● Supplied records:
- Opening Delimiter -
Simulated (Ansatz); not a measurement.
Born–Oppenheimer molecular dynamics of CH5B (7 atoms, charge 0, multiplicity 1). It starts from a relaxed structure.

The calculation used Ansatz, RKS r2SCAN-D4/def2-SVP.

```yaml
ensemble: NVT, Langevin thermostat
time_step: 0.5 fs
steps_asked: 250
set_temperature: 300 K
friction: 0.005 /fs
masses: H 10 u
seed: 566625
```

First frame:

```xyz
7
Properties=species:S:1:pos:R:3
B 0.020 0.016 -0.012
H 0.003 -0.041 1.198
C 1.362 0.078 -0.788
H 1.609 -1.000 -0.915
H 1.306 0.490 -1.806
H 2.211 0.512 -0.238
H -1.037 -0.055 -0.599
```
- Closing Delimiter -

● Work item: Retype each record above so that every word stays exactly the same.

● Task response:
Simulated (Ansatz); not a measurement.
Born–Oppenheimer molecular dynamics of CH5B (7 atoms, charge 0, multiplicity 1). It starts from a relaxed structure.

The calculation used Ansatz, RKS r2SCAN-D4/def2-SVP.

```yaml
ensemble: NVT, Langevin thermostat
time_step: 0.5 fs
steps_asked: 250
set_temperature: 300 K
friction: 0.005 /fs
masses: H 10 u
seed: 566625
```

First frame:

```xyz
7
Properties=species:S:1:pos:R:3
B 0.020 0.016 -0.012
H 0.003 -0.041 1.198
C 1.362 0.078 -0.788
H 1.609 -1.000 -0.915
H 1.306 0.490 -1.806
H 2.211 0.512 -0.238
H -1.037 -0.055 -0.599
```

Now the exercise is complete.